> [Exercise] Only the lines from the top of the material through the line containing "Origin of the" should be restated, each one exactly.

> [Data shown]
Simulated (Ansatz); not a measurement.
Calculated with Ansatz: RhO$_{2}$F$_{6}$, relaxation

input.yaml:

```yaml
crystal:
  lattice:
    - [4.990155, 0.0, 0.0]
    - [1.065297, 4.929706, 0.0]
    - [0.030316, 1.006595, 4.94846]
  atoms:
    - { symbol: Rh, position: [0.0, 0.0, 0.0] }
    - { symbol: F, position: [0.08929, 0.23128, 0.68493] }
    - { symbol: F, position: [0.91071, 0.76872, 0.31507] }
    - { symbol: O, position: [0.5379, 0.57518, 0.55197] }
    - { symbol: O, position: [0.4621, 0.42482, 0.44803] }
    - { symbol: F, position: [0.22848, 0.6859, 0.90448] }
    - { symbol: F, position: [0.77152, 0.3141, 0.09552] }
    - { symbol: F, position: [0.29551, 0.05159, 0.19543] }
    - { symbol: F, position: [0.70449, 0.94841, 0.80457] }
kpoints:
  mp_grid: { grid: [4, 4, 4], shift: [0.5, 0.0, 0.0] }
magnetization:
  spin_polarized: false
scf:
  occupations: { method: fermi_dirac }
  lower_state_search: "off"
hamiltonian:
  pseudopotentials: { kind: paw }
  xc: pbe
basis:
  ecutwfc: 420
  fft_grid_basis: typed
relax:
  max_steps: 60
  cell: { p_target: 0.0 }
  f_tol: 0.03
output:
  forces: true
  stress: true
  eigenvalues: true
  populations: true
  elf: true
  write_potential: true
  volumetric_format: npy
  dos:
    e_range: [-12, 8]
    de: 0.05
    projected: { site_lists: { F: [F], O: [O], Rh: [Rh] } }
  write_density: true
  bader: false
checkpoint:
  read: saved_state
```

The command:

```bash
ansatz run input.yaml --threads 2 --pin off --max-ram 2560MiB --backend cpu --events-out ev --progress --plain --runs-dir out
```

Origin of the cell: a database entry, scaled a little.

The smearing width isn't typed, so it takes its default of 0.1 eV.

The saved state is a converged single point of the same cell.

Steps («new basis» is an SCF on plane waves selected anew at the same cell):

> [Your solution]
Simulated (Ansatz); not a measurement.
Calculated with Ansatz: RhO$_{2}$F$_{6}$, relaxation

input.yaml:

```yaml
crystal:
  lattice:
    - [4.990155, 0.0, 0.0]
    - [1.065297, 4.929706, 0.0]
    - [0.030316, 1.006595, 4.94846]
  atoms:
    - { symbol: Rh, position: [0.0, 0.0, 0.0] }
    - { symbol: F, position: [0.08929, 0.23128, 0.68493] }
    - { symbol: F, position: [0.91071, 0.76872, 0.31507] }
    - { symbol: O, position: [0.5379, 0.57518, 0.55197] }
    - { symbol: O, position: [0.4621, 0.42482, 0.44803] }
    - { symbol: F, position: [0.22848, 0.6859, 0.90448] }
    - { symbol: F, position: [0.77152, 0.3141, 0.09552] }
    - { symbol: F, position: [0.29551, 0.05159, 0.19543] }
    - { symbol: F, position: [0.70449, 0.94841, 0.80457] }
kpoints:
  mp_grid: { grid: [4, 4, 4], shift: [0.5, 0.0, 0.0] }
magnetization:
  spin_polarized: false
scf:
  occupations: { method: fermi_dirac }
  lower_state_search: "off"
hamiltonian:
  pseudopotentials: { kind: paw }
  xc: pbe
basis:
  ecutwfc: 420
  fft_grid_basis: typed
relax:
  max_steps: 60
  cell: { p_target: 0.0 }
  f_tol: 0.03
output:
  forces: true
  stress: true
  eigenvalues: true
  populations: true
  elf: true
  write_potential: true
  volumetric_format: npy
  dos:
    e_range: [-12, 8]
    de: 0.05
    projected: { site_lists: { F: [F], O: [O], Rh: [Rh] } }
  write_density: true
  bader: false
checkpoint:
  read: saved_state
```

The command:

```bash
ansatz run input.yaml --threads 2 --pin off --max-ram 2560MiB --backend cpu --events-out ev --progress --plain --runs-dir out
```

Origin of the cell: a database entry, scaled a little.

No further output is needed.